☆ ☆ ☆ ☆ ☆

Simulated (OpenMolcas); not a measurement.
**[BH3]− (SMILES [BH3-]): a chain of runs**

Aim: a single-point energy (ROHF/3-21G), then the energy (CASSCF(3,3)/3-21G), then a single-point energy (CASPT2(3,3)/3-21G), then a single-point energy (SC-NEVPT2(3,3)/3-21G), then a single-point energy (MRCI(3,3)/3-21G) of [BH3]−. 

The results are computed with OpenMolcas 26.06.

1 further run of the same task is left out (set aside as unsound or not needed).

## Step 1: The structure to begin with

☆ ☆ ☆ ☆ ☆

WORK ORDER:
Print each record word for word.

WRITTEN ANSWER:
Simulated (OpenMolcas); not a measurement.
**[BH3]− (SMILES [BH3-]): a chain of runs**

Aim: a single-point energy (ROHF/3-21G), then the energy (CASSCF(3,3)/3-21G), then a single-point energy (CASPT2(3,3)/3-21G), then a single-point energy (SC-NEVPT2(3,3)/3-21G), then a single-point energy (MRCI(3,3)/3-21G) of [BH3]−. 

The results are computed with OpenMolcas 26.06.

1 further run of the same task is left out (set aside as unsound or not needed).

## Step 1: The structure to begin with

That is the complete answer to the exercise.